▶ **DATA RECORDS**
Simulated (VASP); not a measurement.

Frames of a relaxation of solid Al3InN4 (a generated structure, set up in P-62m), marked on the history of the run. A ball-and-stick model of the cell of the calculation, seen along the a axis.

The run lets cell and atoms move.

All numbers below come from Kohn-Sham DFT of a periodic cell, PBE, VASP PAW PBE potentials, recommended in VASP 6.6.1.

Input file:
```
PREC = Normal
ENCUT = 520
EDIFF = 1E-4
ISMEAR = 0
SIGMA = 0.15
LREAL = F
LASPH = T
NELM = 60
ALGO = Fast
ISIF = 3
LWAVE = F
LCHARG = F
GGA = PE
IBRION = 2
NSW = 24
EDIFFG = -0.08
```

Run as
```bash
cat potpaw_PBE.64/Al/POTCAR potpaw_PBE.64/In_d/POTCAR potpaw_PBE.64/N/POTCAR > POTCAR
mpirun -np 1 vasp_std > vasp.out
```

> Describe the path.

▶ **REQUIRED ACTION**
Retype the records above so that nothing differs from the original.

▶ **ANSWER SECTION**
Simulated (VASP); not a measurement.

Frames of a relaxation of solid Al3InN4 (a generated structure, set up in P-62m), marked on the history of the run. A ball-and-stick model of the cell of the calculation, seen along the a axis.

The run lets cell and atoms move.

All numbers below come from Kohn-Sham DFT of a periodic cell, PBE, VASP PAW PBE potentials, recommended in VASP 6.6.1.

Input file:
```
PREC = Normal
ENCUT = 520
EDIFF = 1E-4
ISMEAR = 0
SIGMA = 0.15
LREAL = F
LASPH = T
NELM = 60
ALGO = Fast
ISIF = 3
LWAVE = F
LCHARG = F
GGA = PE
IBRION = 2
NSW = 24
EDIFFG = -0.08
```

Run as
```bash
cat potpaw_PBE.64/Al/POTCAR potpaw_PBE.64/In_d/POTCAR potpaw_PBE.64/N/POTCAR > POTCAR
mpirun -np 1 vasp_std > vasp.out
```

> Describe the path.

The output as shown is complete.